**Dataset excerpts**
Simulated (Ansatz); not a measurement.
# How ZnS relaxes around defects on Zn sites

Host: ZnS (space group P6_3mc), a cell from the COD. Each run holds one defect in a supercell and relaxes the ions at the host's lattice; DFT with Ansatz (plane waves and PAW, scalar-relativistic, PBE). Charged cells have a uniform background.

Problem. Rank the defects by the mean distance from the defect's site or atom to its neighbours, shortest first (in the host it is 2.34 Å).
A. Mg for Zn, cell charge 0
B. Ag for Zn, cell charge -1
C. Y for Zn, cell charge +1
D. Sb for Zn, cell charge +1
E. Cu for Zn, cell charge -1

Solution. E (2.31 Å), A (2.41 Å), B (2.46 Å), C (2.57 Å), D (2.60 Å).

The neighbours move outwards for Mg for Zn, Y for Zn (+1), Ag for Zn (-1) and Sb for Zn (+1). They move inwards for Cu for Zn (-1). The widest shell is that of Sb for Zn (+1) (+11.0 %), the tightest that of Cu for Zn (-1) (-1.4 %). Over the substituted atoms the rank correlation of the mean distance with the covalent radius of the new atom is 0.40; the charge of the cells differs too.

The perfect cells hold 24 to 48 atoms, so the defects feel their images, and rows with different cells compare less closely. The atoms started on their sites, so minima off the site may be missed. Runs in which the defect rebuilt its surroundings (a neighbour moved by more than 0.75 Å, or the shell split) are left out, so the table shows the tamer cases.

**Work task**
Repeat the data. Keep every word the same.

**Task output**
Simulated (Ansatz); not a measurement.
# How ZnS relaxes around defects on Zn sites

Host: ZnS (space group P6_3mc), a cell from the COD. Each run holds one defect in a supercell and relaxes the ions at the host's lattice; DFT with Ansatz (plane waves and PAW, scalar-relativistic, PBE). Charged cells have a uniform background.

Problem. Rank the defects by the mean distance from the defect's site or atom to its neighbours, shortest first (in the host it is 2.34 Å).
A. Mg for Zn, cell charge 0
B. Ag for Zn, cell charge -1
C. Y for Zn, cell charge +1
D. Sb for Zn, cell charge +1
E. Cu for Zn, cell charge -1

Solution. E (2.31 Å), A (2.41 Å), B (2.46 Å), C (2.57 Å), D (2.60 Å).

The neighbours move outwards for Mg for Zn, Y for Zn (+1), Ag for Zn (-1) and Sb for Zn (+1). They move inwards for Cu for Zn (-1). The widest shell is that of Sb for Zn (+1) (+11.0 %), the tightest that of Cu for Zn (-1) (-1.4 %). Over the substituted atoms the rank correlation of the mean distance with the covalent radius of the new atom is 0.40; the charge of the cells differs too.

The perfect cells hold 24 to 48 atoms, so the defects feel their images, and rows with different cells compare less closely. The atoms started on their sites, so minima off the site may be missed. Runs in which the defect rebuilt its surroundings (a neighbour moved by more than 0.75 Å, or the shell split) are left out, so the table shows the tamer cases.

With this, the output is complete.